▶ **Task item**
Nothing more is wanted than an exact repeat of the data below.

·····

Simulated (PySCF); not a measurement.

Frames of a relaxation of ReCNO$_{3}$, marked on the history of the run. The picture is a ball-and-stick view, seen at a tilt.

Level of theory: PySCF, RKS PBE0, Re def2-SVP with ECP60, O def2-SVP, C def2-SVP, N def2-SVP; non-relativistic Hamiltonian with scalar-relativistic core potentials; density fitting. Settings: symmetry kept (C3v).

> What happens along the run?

·····

▶ **Problem solution**
Simulated (PySCF); not a measurement.

Frames of a relaxation of ReCNO$_{3}$, marked on the history of the run. The picture is a ball-and-stick view, seen at a tilt.

Level of theory: PySCF, RKS PBE0, Re def2-SVP with ECP60, O def2-SVP, C def2-SVP, N def2-SVP; non-relativistic Hamiltonian with scalar-relativistic core potentials; density fitting. Settings: symmetry kept (C3v).

> What happens along the run?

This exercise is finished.